Work item. Go from the first line below to the one with "Pressure (GPa): -0.2;" and print each line exactly.

Provided data.
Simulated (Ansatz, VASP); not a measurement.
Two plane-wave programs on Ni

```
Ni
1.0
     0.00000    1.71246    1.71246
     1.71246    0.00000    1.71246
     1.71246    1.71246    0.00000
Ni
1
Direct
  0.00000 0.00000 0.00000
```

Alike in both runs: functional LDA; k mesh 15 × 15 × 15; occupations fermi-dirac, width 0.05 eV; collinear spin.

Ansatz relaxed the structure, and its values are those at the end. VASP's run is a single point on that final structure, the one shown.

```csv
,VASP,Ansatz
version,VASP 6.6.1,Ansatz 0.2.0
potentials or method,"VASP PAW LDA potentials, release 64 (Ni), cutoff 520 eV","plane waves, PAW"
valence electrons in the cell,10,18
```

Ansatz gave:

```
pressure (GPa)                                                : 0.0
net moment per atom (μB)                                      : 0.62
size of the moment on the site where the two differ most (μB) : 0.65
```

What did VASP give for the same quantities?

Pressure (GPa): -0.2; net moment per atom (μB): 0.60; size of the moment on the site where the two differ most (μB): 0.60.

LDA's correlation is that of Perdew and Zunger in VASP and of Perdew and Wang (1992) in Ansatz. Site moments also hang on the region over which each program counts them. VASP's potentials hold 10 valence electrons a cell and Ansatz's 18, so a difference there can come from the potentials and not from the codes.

Task result.
Simulated (Ansatz, VASP); not a measurement.
Two plane-wave programs on Ni

```
Ni
1.0
     0.00000    1.71246    1.71246
     1.71246    0.00000    1.71246
     1.71246    1.71246    0.00000
Ni
1
Direct
  0.00000 0.00000 0.00000
```

Alike in both runs: functional LDA; k mesh 15 × 15 × 15; occupations fermi-dirac, width 0.05 eV; collinear spin.

Ansatz relaxed the structure, and its values are those at the end. VASP's run is a single point on that final structure, the one shown.

```csv
,VASP,Ansatz
version,VASP 6.6.1,Ansatz 0.2.0
potentials or method,"VASP PAW LDA potentials, release 64 (Ni), cutoff 520 eV","plane waves, PAW"
valence electrons in the cell,10,18
```

Ansatz gave:

```
pressure (GPa)                                                : 0.0
net moment per atom (μB)                                      : 0.62
size of the moment on the site where the two differ most (μB) : 0.65
```

What did VASP give for the same quantities?

Pressure (GPa): -0.2; net moment per atom (μB): 0.60; size of the moment on the site where the two differ most (μB): 0.60.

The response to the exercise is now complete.